Extracted records |
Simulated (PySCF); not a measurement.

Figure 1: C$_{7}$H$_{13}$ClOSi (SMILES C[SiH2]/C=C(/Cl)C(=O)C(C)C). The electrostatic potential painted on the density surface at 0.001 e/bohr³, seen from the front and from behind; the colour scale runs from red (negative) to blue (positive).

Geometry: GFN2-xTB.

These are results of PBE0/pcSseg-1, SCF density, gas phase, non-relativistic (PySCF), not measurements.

Assigned task | Write down all of the records again, word for word.

Written solution |
Simulated (PySCF); not a measurement.

Figure 1: C$_{7}$H$_{13}$ClOSi (SMILES C[SiH2]/C=C(/Cl)C(=O)C(C)C). The electrostatic potential painted on the density surface at 0.001 e/bohr³, seen from the front and from behind; the colour scale runs from red (negative) to blue (positive).

Geometry: GFN2-xTB.

These are results of PBE0/pcSseg-1, SCF density, gas phase, non-relativistic (PySCF), not measurements.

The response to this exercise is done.